+++++
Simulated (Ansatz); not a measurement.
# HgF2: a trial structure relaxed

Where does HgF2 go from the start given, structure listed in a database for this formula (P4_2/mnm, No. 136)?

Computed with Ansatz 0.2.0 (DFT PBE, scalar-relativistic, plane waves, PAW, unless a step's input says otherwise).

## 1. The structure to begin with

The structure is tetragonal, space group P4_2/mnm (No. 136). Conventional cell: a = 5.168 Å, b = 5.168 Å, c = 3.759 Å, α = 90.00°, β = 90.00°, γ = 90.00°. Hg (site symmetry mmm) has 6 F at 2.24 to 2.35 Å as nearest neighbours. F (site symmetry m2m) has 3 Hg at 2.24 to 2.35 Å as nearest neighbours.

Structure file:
+++++

* **Required action**
Up to and including the line with "## 1. The structure to begin with", please return the records exactly, beginning from their first line.

* **Answer section**
Simulated (Ansatz); not a measurement.
# HgF2: a trial structure relaxed

Where does HgF2 go from the start given, structure listed in a database for this formula (P4_2/mnm, No. 136)?

Computed with Ansatz 0.2.0 (DFT PBE, scalar-relativistic, plane waves, PAW, unless a step's input says otherwise).

## 1. The structure to begin with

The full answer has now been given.